= Data shown =
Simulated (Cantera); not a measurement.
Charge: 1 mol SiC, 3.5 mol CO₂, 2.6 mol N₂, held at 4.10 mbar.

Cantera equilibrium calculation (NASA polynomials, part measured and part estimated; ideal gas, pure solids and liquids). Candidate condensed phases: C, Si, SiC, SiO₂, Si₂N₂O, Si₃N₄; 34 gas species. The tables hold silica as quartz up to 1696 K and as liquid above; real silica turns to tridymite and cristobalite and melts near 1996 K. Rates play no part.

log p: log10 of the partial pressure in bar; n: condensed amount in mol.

= Activity =
The response must reproduce the whole listing exactly.

= Written solution =
Simulated (Cantera); not a measurement.
Charge: 1 mol SiC, 3.5 mol CO₂, 2.6 mol N₂, held at 4.10 mbar.

Cantera equilibrium calculation (NASA polynomials, part measured and part estimated; ideal gas, pure solids and liquids). Candidate condensed phases: C, Si, SiC, SiO₂, Si₂N₂O, Si₃N₄; 34 gas species. The tables hold silica as quartz up to 1696 K and as liquid above; real silica turns to tridymite and cristobalite and melts near 1996 K. Rates play no part.

log p: log10 of the partial pressure in bar; n: condensed amount in mol.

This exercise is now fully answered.